*ASSIGNED TASK*
Your task is to reproduce exactly the lines that run from the beginning of the data through the line where "Around each Ga" appears.

*RECORD SET*
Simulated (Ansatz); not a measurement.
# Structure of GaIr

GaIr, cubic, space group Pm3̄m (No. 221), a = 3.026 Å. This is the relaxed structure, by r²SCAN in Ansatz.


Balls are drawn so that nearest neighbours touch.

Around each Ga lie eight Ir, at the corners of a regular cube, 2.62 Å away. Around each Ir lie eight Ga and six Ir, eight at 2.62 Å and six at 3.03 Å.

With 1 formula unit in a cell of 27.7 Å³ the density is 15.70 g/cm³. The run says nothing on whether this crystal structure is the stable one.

*RESPONSE BOX*
Simulated (Ansatz); not a measurement.
# Structure of GaIr

GaIr, cubic, space group Pm3̄m (No. 221), a = 3.026 Å. This is the relaxed structure, by r²SCAN in Ansatz.


Balls are drawn so that nearest neighbours touch.

Around each Ga lie eight Ir, at the corners of a regular cube, 2.62 Å away. Around each Ir lie eight Ga and six Ir, eight at 2.62 Å and six at 3.03 Å.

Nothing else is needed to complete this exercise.